> _Supplied data_:
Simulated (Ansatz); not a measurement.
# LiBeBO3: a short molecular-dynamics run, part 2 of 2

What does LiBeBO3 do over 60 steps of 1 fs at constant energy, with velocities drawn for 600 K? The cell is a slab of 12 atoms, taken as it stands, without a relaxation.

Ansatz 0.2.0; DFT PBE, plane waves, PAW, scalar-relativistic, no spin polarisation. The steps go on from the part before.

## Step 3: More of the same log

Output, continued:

> _Task item_: Output the records above exactly, from their first line through the line that contains "## Step 3: More of the same log", and add nothing.

> _Exercise response_:
Simulated (Ansatz); not a measurement.
# LiBeBO3: a short molecular-dynamics run, part 2 of 2

What does LiBeBO3 do over 60 steps of 1 fs at constant energy, with velocities drawn for 600 K? The cell is a slab of 12 atoms, taken as it stands, without a relaxation.

Ansatz 0.2.0; DFT PBE, plane waves, PAW, scalar-relativistic, no spin polarisation. The steps go on from the part before.

## Step 3: More of the same log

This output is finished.